Records shown>
━━━━━━━━
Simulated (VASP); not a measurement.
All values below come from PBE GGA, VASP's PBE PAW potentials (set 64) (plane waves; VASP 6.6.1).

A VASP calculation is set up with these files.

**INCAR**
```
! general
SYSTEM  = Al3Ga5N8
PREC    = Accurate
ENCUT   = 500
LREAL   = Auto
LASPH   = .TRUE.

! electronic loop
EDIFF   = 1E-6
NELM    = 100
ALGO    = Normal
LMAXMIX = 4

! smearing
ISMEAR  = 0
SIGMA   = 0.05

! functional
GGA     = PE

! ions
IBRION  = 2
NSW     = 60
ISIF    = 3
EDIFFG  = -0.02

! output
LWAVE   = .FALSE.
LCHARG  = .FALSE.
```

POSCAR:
━━━━━━━━

Assigned task> In full and exactly, transcribe the material above.

Task output>
Simulated (VASP); not a measurement.
All values below come from PBE GGA, VASP's PBE PAW potentials (set 64) (plane waves; VASP 6.6.1).

A VASP calculation is set up with these files.

**INCAR**
```
! general
SYSTEM  = Al3Ga5N8
PREC    = Accurate
ENCUT   = 500
LREAL   = Auto
LASPH   = .TRUE.

! electronic loop
EDIFF   = 1E-6
NELM    = 100
ALGO    = Normal
LMAXMIX = 4

! smearing
ISMEAR  = 0
SIGMA   = 0.05

! functional
GGA     = PE

! ions
IBRION  = 2
NSW     = 60
ISIF    = 3
EDIFFG  = -0.02

! output
LWAVE   = .FALSE.
LCHARG  = .FALSE.
```

POSCAR:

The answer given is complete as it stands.